- _BRIEF_
Give the entries again, precisely as they were written.

****
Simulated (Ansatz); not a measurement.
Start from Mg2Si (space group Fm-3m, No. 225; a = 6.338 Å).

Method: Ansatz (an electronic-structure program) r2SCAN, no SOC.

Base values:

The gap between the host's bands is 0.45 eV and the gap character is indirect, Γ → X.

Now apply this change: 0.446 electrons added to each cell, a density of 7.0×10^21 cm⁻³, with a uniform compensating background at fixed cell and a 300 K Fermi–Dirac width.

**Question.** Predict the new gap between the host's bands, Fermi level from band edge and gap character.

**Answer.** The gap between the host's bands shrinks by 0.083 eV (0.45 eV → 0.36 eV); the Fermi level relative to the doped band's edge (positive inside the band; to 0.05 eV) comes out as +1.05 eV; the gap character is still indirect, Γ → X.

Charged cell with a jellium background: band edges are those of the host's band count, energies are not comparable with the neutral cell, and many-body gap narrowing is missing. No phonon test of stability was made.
****

- _RESULT_
Simulated (Ansatz); not a measurement.
Start from Mg2Si (space group Fm-3m, No. 225; a = 6.338 Å).

Method: Ansatz (an electronic-structure program) r2SCAN, no SOC.

Base values:

The gap between the host's bands is 0.45 eV and the gap character is indirect, Γ → X.

Now apply this change: 0.446 electrons added to each cell, a density of 7.0×10^21 cm⁻³, with a uniform compensating background at fixed cell and a 300 K Fermi–Dirac width.

**Question.** Predict the new gap between the host's bands, Fermi level from band edge and gap character.

**Answer.** The gap between the host's bands shrinks by 0.083 eV (0.45 eV → 0.36 eV); the Fermi level relative to the doped band's edge (positive inside the band; to 0.05 eV) comes out as +1.05 eV; the gap character is still indirect, Γ → X.

Charged cell with a jellium background: band edges are those of the host's band count, energies are not comparable with the neutral cell, and many-body gap narrowing is missing. No phonon test of stability was made.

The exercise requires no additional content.